Work instruction =
Output, exactly and in full, the entries that appear below.

____ Provided information

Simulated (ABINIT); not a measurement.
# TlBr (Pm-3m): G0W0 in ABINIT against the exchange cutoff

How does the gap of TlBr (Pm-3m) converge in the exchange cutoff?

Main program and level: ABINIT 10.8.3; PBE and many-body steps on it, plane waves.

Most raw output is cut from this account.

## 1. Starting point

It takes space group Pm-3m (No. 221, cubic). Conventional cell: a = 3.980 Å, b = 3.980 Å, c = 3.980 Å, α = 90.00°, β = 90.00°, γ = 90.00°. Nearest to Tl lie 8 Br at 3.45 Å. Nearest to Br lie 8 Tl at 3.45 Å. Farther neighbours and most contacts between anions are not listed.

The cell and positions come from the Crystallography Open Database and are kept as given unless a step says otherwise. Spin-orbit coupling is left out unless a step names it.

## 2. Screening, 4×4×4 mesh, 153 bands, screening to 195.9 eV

________

Response =
Simulated (ABINIT); not a measurement.
# TlBr (Pm-3m): G0W0 in ABINIT against the exchange cutoff

How does the gap of TlBr (Pm-3m) converge in the exchange cutoff?

Main program and level: ABINIT 10.8.3; PBE and many-body steps on it, plane waves.

Most raw output is cut from this account.

## 1. Starting point

It takes space group Pm-3m (No. 221, cubic). Conventional cell: a = 3.980 Å, b = 3.980 Å, c = 3.980 Å, α = 90.00°, β = 90.00°, γ = 90.00°. Nearest to Tl lie 8 Br at 3.45 Å. Nearest to Br lie 8 Tl at 3.45 Å. Farther neighbours and most contacts between anions are not listed.

The cell and positions come from the Crystallography Open Database and are kept as given unless a step says otherwise. Spin-orbit coupling is left out unless a step names it.

## 2. Screening, 4×4×4 mesh, 153 bands, screening to 195.9 eV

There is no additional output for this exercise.